> **TASK ITEM**
Write out exactly the first lines of the listing, ending on the line that contains "How high is".

> **SOURCE MATERIAL**
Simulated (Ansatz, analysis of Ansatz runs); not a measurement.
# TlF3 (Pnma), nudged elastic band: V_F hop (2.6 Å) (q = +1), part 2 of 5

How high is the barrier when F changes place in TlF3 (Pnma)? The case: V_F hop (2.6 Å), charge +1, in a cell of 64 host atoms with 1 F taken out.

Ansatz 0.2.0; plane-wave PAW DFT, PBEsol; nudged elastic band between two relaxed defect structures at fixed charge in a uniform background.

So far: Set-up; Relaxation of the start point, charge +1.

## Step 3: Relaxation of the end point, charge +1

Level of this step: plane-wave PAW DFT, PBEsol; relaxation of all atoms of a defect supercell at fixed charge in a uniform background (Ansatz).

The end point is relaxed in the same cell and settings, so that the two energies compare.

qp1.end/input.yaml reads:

> **TASK RESULT**
Simulated (Ansatz, analysis of Ansatz runs); not a measurement.
# TlF3 (Pnma), nudged elastic band: V_F hop (2.6 Å) (q = +1), part 2 of 5

How high is the barrier when F changes place in TlF3 (Pnma)? The case: V_F hop (2.6 Å), charge +1, in a cell of 64 host atoms with 1 F taken out.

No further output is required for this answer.